⁂

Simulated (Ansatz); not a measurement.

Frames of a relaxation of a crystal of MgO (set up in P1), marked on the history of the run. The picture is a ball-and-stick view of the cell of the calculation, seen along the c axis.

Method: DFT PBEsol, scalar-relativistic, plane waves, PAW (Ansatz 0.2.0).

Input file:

⁂

> **Work item**
What you write must be identical to the material above.

> **Solution**
Simulated (Ansatz); not a measurement.

Frames of a relaxation of a crystal of MgO (set up in P1), marked on the history of the run. The picture is a ball-and-stick view of the cell of the calculation, seen along the c axis.

Method: DFT PBEsol, scalar-relativistic, plane waves, PAW (Ansatz 0.2.0).

Input file:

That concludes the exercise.